• Given entries
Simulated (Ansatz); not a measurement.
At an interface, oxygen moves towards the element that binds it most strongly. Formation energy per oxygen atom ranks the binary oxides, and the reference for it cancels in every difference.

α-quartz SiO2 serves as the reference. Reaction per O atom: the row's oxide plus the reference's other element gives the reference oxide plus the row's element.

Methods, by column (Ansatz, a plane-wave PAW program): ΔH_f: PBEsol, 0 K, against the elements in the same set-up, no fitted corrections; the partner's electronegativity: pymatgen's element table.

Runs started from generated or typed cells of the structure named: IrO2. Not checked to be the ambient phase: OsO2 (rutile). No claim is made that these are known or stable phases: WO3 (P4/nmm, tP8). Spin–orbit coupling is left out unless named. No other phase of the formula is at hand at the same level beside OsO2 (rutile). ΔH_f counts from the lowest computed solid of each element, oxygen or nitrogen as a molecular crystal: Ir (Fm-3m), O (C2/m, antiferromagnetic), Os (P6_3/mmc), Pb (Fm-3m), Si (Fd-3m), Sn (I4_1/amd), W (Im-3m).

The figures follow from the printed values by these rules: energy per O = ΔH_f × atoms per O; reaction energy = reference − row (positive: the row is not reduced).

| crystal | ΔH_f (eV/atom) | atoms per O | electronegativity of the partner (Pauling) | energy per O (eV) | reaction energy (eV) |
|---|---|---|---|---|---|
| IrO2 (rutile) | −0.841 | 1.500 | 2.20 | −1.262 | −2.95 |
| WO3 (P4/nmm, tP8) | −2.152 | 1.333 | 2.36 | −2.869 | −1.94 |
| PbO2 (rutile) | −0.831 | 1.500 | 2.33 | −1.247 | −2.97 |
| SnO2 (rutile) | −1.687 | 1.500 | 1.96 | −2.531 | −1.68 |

• Action item
The response should be the listing above, limited to the lines between the one holding "α-quartz SiO2 serves" and the one holding "Methods, by column", inclusive, reproduced exactly.

• Response area
α-quartz SiO2 serves as the reference. Reaction per O atom: the row's oxide plus the reference's other element gives the reference oxide plus the row's element.

Methods, by column (Ansatz, a plane-wave PAW program): ΔH_f: PBEsol, 0 K, against the elements in the same set-up, no fitted corrections; the partner's electronegativity: pymatgen's element table.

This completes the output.